== ASSIGNMENT ==
From the data below, repeat exactly the lines from the line with "Here is a VASP 6.6.1 calculation." to the line with "Result: 3.0 GPa.", both included.

== THE DATA ==
++++++++++

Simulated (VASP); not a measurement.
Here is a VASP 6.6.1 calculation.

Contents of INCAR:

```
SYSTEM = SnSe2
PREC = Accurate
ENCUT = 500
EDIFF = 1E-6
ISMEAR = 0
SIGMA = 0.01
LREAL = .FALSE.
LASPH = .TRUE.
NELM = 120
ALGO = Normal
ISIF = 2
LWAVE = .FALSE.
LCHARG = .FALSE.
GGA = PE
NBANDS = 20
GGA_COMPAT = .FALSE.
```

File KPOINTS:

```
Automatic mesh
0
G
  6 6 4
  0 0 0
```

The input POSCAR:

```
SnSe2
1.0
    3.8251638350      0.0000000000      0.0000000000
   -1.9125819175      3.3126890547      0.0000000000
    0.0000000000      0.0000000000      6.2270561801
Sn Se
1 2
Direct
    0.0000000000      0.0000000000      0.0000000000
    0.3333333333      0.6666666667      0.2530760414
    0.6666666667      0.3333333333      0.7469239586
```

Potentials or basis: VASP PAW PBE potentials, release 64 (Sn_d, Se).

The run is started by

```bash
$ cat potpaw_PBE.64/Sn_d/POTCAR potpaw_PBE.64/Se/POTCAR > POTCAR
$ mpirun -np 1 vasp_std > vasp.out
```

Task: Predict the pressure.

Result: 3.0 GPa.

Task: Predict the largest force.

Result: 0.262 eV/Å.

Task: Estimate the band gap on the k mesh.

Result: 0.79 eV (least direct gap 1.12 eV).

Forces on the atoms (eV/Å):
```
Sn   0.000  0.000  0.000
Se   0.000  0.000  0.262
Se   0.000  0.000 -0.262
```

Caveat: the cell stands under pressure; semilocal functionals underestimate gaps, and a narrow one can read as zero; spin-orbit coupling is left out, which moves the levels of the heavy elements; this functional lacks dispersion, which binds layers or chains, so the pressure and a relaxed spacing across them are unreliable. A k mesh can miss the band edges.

++++++++++

== ANSWER SPACE ==
Here is a VASP 6.6.1 calculation.

Contents of INCAR:

```
SYSTEM = SnSe2
PREC = Accurate
ENCUT = 500
EDIFF = 1E-6
ISMEAR = 0
SIGMA = 0.01
LREAL = .FALSE.
LASPH = .TRUE.
NELM = 120
ALGO = Normal
ISIF = 2
LWAVE = .FALSE.
LCHARG = .FALSE.
GGA = PE
NBANDS = 20
GGA_COMPAT = .FALSE.
```

File KPOINTS:

```
Automatic mesh
0
G
  6 6 4
  0 0 0
```

The input POSCAR:

```
SnSe2
1.0
    3.8251638350      0.0000000000      0.0000000000
   -1.9125819175      3.3126890547      0.0000000000
    0.0000000000      0.0000000000      6.2270561801
Sn Se
1 2
Direct
    0.0000000000      0.0000000000      0.0000000000
    0.3333333333      0.6666666667      0.2530760414
    0.6666666667      0.3333333333      0.7469239586
```

Potentials or basis: VASP PAW PBE potentials, release 64 (Sn_d, Se).

The run is started by

```bash
$ cat potpaw_PBE.64/Sn_d/POTCAR potpaw_PBE.64/Se/POTCAR > POTCAR
$ mpirun -np 1 vasp_std > vasp.out
```

Task: Predict the pressure.

Result: 3.0 GPa.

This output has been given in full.